*Exercise*. Start at the top and transcribe every record through the final line exactly.

*Supplied information*.
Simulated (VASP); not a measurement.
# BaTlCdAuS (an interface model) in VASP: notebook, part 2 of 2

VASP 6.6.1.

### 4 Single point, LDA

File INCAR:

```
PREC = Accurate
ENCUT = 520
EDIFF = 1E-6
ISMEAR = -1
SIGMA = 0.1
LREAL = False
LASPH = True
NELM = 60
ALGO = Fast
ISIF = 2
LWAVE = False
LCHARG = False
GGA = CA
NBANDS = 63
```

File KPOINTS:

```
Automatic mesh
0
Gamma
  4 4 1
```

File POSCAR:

*Exercise answer*.
Simulated (VASP); not a measurement.
# BaTlCdAuS (an interface model) in VASP: notebook, part 2 of 2

VASP 6.6.1.

### 4 Single point, LDA

File INCAR:

```
PREC = Accurate
ENCUT = 520
EDIFF = 1E-6
ISMEAR = -1
SIGMA = 0.1
LREAL = False
LASPH = True
NELM = 60
ALGO = Fast
ISIF = 2
LWAVE = False
LCHARG = False
GGA = CA
NBANDS = 63
```

File KPOINTS:

```
Automatic mesh
0
Gamma
  4 4 1
```

File POSCAR:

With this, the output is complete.